§ Work item
Could every entry be set down once more, exactly as given?

§ Data extracts
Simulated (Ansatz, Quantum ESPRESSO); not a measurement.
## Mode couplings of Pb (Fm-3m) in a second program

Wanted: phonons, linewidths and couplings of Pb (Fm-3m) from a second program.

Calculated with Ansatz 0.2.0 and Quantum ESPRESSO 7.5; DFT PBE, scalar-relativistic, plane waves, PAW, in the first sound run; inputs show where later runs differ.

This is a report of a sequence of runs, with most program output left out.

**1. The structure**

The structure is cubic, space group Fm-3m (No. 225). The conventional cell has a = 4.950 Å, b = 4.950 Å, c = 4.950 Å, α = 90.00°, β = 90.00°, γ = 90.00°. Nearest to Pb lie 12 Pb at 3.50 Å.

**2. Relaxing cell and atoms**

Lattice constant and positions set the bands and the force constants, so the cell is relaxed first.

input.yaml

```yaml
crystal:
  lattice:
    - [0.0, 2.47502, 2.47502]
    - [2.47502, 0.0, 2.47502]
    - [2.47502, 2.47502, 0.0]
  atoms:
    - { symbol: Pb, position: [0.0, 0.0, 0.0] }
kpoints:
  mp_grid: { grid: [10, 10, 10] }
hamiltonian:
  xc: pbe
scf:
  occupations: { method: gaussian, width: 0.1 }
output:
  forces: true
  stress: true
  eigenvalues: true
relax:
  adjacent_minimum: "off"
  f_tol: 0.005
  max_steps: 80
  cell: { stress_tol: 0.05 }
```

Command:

§ Exercise solution
Simulated (Ansatz, Quantum ESPRESSO); not a measurement.
## Mode couplings of Pb (Fm-3m) in a second program

Wanted: phonons, linewidths and couplings of Pb (Fm-3m) from a second program.

Calculated with Ansatz 0.2.0 and Quantum ESPRESSO 7.5; DFT PBE, scalar-relativistic, plane waves, PAW, in the first sound run; inputs show where later runs differ.

This is a report of a sequence of runs, with most program output left out.

**1. The structure**

The structure is cubic, space group Fm-3m (No. 225). The conventional cell has a = 4.950 Å, b = 4.950 Å, c = 4.950 Å, α = 90.00°, β = 90.00°, γ = 90.00°. Nearest to Pb lie 12 Pb at 3.50 Å.

**2. Relaxing cell and atoms**

Lattice constant and positions set the bands and the force constants, so the cell is relaxed first.

input.yaml

```yaml
crystal:
  lattice:
    - [0.0, 2.47502, 2.47502]
    - [2.47502, 0.0, 2.47502]
    - [2.47502, 2.47502, 0.0]
  atoms:
    - { symbol: Pb, position: [0.0, 0.0, 0.0] }
kpoints:
  mp_grid: { grid: [10, 10, 10] }
hamiltonian:
  xc: pbe
scf:
  occupations: { method: gaussian, width: 0.1 }
output:
  forces: true
  stress: true
  eigenvalues: true
relax:
  adjacent_minimum: "off"
  f_tol: 0.005
  max_steps: 80
  cell: { stress_tol: 0.05 }
```

Command:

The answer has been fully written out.